### WORK ITEM
Retype the listing that follows, word for word.

### DATA TO EXAMINE
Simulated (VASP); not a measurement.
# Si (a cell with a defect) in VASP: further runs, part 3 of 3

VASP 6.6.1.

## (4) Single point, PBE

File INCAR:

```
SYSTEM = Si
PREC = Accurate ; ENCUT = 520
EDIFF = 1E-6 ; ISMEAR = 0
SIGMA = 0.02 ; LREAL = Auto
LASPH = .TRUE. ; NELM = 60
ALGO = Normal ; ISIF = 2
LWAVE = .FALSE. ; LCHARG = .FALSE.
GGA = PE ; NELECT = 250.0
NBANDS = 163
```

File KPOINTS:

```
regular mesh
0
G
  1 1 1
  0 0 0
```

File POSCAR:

### EXERCISE RESULT
Simulated (VASP); not a measurement.
# Si (a cell with a defect) in VASP: further runs, part 3 of 3

VASP 6.6.1.

## (4) Single point, PBE

File INCAR:

```
SYSTEM = Si
PREC = Accurate ; ENCUT = 520
EDIFF = 1E-6 ; ISMEAR = 0
SIGMA = 0.02 ; LREAL = Auto
LASPH = .TRUE. ; NELM = 60
ALGO = Normal ; ISIF = 2
LWAVE = .FALSE. ; LCHARG = .FALSE.
GGA = PE ; NELECT = 250.0
NBANDS = 163
```

File KPOINTS:

```
regular mesh
0
G
  1 1 1
  0 0 0
```

File POSCAR:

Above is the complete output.